Action item: Each line below must be reproduced exactly.

Recorded data:
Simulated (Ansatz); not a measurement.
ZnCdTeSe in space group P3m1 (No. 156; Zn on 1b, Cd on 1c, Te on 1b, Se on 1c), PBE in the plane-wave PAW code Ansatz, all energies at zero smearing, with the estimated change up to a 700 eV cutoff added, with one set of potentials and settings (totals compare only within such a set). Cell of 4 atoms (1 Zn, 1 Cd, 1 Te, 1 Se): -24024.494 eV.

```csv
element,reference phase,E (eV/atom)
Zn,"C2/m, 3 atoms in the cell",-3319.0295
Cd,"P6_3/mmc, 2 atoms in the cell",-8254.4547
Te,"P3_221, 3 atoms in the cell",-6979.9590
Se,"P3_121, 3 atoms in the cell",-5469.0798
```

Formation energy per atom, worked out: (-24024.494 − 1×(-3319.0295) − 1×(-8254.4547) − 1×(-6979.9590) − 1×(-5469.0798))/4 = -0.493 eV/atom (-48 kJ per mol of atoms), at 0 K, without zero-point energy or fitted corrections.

Exercise result:
Simulated (Ansatz); not a measurement.
ZnCdTeSe in space group P3m1 (No. 156; Zn on 1b, Cd on 1c, Te on 1b, Se on 1c), PBE in the plane-wave PAW code Ansatz, all energies at zero smearing, with the estimated change up to a 700 eV cutoff added, with one set of potentials and settings (totals compare only within such a set). Cell of 4 atoms (1 Zn, 1 Cd, 1 Te, 1 Se): -24024.494 eV.

```csv
element,reference phase,E (eV/atom)
Zn,"C2/m, 3 atoms in the cell",-3319.0295
Cd,"P6_3/mmc, 2 atoms in the cell",-8254.4547
Te,"P3_221, 3 atoms in the cell",-6979.9590
Se,"P3_121, 3 atoms in the cell",-5469.0798
```

Formation energy per atom, worked out: (-24024.494 − 1×(-3319.0295) − 1×(-8254.4547) − 1×(-6979.9590) − 1×(-5469.0798))/4 = -0.493 eV/atom (-48 kJ per mol of atoms), at 0 K, without zero-point energy or fitted corrections.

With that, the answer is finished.